▶ **Work item**: All records are to be retyped faithfully and completely.

▶ **Given records**:
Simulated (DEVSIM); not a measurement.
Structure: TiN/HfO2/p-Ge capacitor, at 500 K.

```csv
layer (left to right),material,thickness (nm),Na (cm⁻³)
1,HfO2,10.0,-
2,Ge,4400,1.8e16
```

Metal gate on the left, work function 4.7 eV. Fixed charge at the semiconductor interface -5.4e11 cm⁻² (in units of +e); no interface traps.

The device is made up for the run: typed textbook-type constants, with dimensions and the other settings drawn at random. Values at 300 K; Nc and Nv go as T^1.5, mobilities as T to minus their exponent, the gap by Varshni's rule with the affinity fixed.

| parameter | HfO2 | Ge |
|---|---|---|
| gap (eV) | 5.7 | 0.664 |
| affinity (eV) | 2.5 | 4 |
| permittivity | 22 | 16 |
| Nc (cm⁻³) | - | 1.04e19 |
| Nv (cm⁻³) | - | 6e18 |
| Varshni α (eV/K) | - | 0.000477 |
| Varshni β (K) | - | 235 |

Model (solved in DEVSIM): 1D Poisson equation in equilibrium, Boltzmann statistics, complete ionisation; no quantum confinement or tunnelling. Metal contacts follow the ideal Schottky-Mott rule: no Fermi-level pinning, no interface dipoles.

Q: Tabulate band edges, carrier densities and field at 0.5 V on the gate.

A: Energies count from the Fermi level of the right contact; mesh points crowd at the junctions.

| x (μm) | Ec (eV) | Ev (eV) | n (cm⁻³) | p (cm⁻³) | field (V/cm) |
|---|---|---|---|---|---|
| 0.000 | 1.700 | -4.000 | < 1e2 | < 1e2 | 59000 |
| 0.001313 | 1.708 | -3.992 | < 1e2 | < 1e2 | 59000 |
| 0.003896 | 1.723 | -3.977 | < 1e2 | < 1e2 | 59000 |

▶ **Task output**:
Simulated (DEVSIM); not a measurement.
Structure: TiN/HfO2/p-Ge capacitor, at 500 K.

```csv
layer (left to right),material,thickness (nm),Na (cm⁻³)
1,HfO2,10.0,-
2,Ge,4400,1.8e16
```

Metal gate on the left, work function 4.7 eV. Fixed charge at the semiconductor interface -5.4e11 cm⁻² (in units of +e); no interface traps.

The device is made up for the run: typed textbook-type constants, with dimensions and the other settings drawn at random. Values at 300 K; Nc and Nv go as T^1.5, mobilities as T to minus their exponent, the gap by Varshni's rule with the affinity fixed.

| parameter | HfO2 | Ge |
|---|---|---|
| gap (eV) | 5.7 | 0.664 |
| affinity (eV) | 2.5 | 4 |
| permittivity | 22 | 16 |
| Nc (cm⁻³) | - | 1.04e19 |
| Nv (cm⁻³) | - | 6e18 |
| Varshni α (eV/K) | - | 0.000477 |
| Varshni β (K) | - | 235 |

Model (solved in DEVSIM): 1D Poisson equation in equilibrium, Boltzmann statistics, complete ionisation; no quantum confinement or tunnelling. Metal contacts follow the ideal Schottky-Mott rule: no Fermi-level pinning, no interface dipoles.

Q: Tabulate band edges, carrier densities and field at 0.5 V on the gate.

A: Energies count from the Fermi level of the right contact; mesh points crowd at the junctions.

| x (μm) | Ec (eV) | Ev (eV) | n (cm⁻³) | p (cm⁻³) | field (V/cm) |
|---|---|---|---|---|---|
| 0.000 | 1.700 | -4.000 | < 1e2 | < 1e2 | 59000 |
| 0.001313 | 1.708 | -3.992 | < 1e2 | < 1e2 | 59000 |
| 0.003896 | 1.723 | -3.977 | < 1e2 | < 1e2 | 59000 |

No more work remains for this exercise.